[[ Supplied entries, beginning ]]
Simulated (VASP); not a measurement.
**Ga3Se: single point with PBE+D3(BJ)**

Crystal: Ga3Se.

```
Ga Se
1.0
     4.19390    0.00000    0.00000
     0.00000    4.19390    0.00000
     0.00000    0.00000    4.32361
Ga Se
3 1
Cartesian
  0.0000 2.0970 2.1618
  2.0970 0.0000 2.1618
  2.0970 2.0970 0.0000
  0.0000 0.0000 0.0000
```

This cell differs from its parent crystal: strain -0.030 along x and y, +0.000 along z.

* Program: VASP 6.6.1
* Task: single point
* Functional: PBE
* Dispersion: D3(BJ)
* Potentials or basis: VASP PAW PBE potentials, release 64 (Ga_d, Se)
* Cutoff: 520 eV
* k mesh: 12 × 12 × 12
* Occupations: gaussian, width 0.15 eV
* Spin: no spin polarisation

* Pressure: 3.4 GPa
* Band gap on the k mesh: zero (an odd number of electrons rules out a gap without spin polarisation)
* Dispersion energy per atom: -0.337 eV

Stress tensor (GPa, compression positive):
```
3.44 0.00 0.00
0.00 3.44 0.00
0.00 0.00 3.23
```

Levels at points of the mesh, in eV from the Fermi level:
[[ Supplied entries, end ]]

■ **Work order**: Emit, unaltered, the lines from the top of the listing down through the line that holds "12 × 12 × 12"; emit nothing else.

■ **Exercise output**:
Simulated (VASP); not a measurement.
**Ga3Se: single point with PBE+D3(BJ)**

Crystal: Ga3Se.

```
Ga Se
1.0
     4.19390    0.00000    0.00000
     0.00000    4.19390    0.00000
     0.00000    0.00000    4.32361
Ga Se
3 1
Cartesian
  0.0000 2.0970 2.1618
  2.0970 0.0000 2.1618
  2.0970 2.0970 0.0000
  0.0000 0.0000 0.0000
```

This cell differs from its parent crystal: strain -0.030 along x and y, +0.000 along z.

* Program: VASP 6.6.1
* Task: single point
* Functional: PBE
* Dispersion: D3(BJ)
* Potentials or basis: VASP PAW PBE potentials, release 64 (Ga_d, Se)
* Cutoff: 520 eV
* k mesh: 12 × 12 × 12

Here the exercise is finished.